__BRIEF__:
Up to and including the line containing "Space group P6_3mc", please reproduce the lines of the listing below, starting from the top.

__DATA SUPPLIED__:
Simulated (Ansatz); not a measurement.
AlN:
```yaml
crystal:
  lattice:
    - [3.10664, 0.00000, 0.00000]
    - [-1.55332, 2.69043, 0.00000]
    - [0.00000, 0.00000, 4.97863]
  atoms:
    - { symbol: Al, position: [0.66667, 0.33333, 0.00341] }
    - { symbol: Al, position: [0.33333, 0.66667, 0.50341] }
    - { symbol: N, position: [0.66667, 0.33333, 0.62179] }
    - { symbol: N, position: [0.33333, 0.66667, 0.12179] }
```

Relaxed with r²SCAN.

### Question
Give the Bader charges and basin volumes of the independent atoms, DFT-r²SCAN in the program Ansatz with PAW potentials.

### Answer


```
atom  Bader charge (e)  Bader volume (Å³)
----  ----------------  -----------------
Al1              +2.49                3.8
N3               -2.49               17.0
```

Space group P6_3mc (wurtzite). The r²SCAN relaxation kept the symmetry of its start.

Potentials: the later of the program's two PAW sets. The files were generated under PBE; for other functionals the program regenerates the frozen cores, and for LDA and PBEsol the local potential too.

__TASK OUTPUT__:
Simulated (Ansatz); not a measurement.
AlN:
```yaml
crystal:
  lattice:
    - [3.10664, 0.00000, 0.00000]
    - [-1.55332, 2.69043, 0.00000]
    - [0.00000, 0.00000, 4.97863]
  atoms:
    - { symbol: Al, position: [0.66667, 0.33333, 0.00341] }
    - { symbol: Al, position: [0.33333, 0.66667, 0.50341] }
    - { symbol: N, position: [0.66667, 0.33333, 0.62179] }
    - { symbol: N, position: [0.33333, 0.66667, 0.12179] }
```

Relaxed with r²SCAN.

### Question
Give the Bader charges and basin volumes of the independent atoms, DFT-r²SCAN in the program Ansatz with PAW potentials.

### Answer


```
atom  Bader charge (e)  Bader volume (Å³)
----  ----------------  -----------------
Al1              +2.49                3.8
N3               -2.49               17.0
```

Space group P6_3mc (wurtzite). The r²SCAN relaxation kept the symmetry of its start.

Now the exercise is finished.